- _Given information_
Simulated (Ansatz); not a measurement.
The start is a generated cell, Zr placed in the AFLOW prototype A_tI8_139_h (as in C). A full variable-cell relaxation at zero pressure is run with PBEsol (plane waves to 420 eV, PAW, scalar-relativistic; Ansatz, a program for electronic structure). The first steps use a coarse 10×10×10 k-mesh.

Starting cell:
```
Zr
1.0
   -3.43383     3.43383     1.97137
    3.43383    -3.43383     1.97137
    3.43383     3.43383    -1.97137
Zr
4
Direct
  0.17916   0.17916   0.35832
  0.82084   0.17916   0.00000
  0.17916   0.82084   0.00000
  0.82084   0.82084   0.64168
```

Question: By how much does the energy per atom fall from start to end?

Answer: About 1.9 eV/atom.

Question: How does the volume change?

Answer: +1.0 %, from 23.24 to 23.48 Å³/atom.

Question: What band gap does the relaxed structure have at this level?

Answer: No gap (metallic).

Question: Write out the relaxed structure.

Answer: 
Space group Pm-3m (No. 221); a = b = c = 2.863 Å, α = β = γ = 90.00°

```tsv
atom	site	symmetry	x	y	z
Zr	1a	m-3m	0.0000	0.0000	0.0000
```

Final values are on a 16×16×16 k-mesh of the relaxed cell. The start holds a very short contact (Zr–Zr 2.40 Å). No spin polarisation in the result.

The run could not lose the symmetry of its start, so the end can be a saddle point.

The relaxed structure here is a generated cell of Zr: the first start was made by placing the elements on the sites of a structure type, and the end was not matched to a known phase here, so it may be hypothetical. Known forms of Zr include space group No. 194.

- _Exercise_
Starting at the first line of the listing, retype every line up to and including the one with "The run could".

- _Written solution_
Simulated (Ansatz); not a measurement.
The start is a generated cell, Zr placed in the AFLOW prototype A_tI8_139_h (as in C). A full variable-cell relaxation at zero pressure is run with PBEsol (plane waves to 420 eV, PAW, scalar-relativistic; Ansatz, a program for electronic structure). The first steps use a coarse 10×10×10 k-mesh.

Starting cell:
```
Zr
1.0
   -3.43383     3.43383     1.97137
    3.43383    -3.43383     1.97137
    3.43383     3.43383    -1.97137
Zr
4
Direct
  0.17916   0.17916   0.35832
  0.82084   0.17916   0.00000
  0.17916   0.82084   0.00000
  0.82084   0.82084   0.64168
```

Question: By how much does the energy per atom fall from start to end?

Answer: About 1.9 eV/atom.

Question: How does the volume change?

Answer: +1.0 %, from 23.24 to 23.48 Å³/atom.

Question: What band gap does the relaxed structure have at this level?

Answer: No gap (metallic).

Question: Write out the relaxed structure.

Answer: 
Space group Pm-3m (No. 221); a = b = c = 2.863 Å, α = β = γ = 90.00°

```tsv
atom	site	symmetry	x	y	z
Zr	1a	m-3m	0.0000	0.0000	0.0000
```

Final values are on a 16×16×16 k-mesh of the relaxed cell. The start holds a very short contact (Zr–Zr 2.40 Å). No spin polarisation in the result.

The run could not lose the symmetry of its start, so the end can be a saddle point.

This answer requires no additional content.